Repeat the records below in their entirety, exactly.

_ _ _ _ _ _ _

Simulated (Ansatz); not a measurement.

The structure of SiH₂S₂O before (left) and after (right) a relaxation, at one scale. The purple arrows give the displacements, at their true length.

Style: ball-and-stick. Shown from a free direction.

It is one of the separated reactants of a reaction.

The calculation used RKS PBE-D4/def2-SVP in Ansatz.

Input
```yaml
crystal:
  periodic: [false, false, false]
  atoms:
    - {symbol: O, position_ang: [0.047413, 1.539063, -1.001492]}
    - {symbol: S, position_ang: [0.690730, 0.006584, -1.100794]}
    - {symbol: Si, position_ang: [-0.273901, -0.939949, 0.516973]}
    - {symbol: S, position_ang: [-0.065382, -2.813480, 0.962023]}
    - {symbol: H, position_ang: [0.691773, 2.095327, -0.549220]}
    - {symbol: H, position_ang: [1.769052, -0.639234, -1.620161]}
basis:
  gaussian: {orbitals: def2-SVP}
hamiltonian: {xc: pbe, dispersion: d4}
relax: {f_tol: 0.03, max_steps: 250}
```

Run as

_ _ _ _ _ _ _

* **Answer area**
Simulated (Ansatz); not a measurement.

The structure of SiH₂S₂O before (left) and after (right) a relaxation, at one scale. The purple arrows give the displacements, at their true length.

Style: ball-and-stick. Shown from a free direction.

It is one of the separated reactants of a reaction.

The calculation used RKS PBE-D4/def2-SVP in Ansatz.

Input
```yaml
crystal:
  periodic: [false, false, false]
  atoms:
    - {symbol: O, position_ang: [0.047413, 1.539063, -1.001492]}
    - {symbol: S, position_ang: [0.690730, 0.006584, -1.100794]}
    - {symbol: Si, position_ang: [-0.273901, -0.939949, 0.516973]}
    - {symbol: S, position_ang: [-0.065382, -2.813480, 0.962023]}
    - {symbol: H, position_ang: [0.691773, 2.095327, -0.549220]}
    - {symbol: H, position_ang: [1.769052, -0.639234, -1.620161]}
basis:
  gaussian: {orbitals: def2-SVP}
hamiltonian: {xc: pbe, dispersion: d4}
relax: {f_tol: 0.03, max_steps: 250}
```

Run as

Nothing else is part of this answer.